→ **Data for review**:
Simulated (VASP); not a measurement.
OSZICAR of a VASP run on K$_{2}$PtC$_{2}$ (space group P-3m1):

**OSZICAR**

→ **Required action**:
Copy out the data above word for word, starting at its first line and ending with the line that contains "OSZICAR of a".

→ **Your response**:
Simulated (VASP); not a measurement.
OSZICAR of a VASP run on K$_{2}$PtC$_{2}$ (space group P-3m1):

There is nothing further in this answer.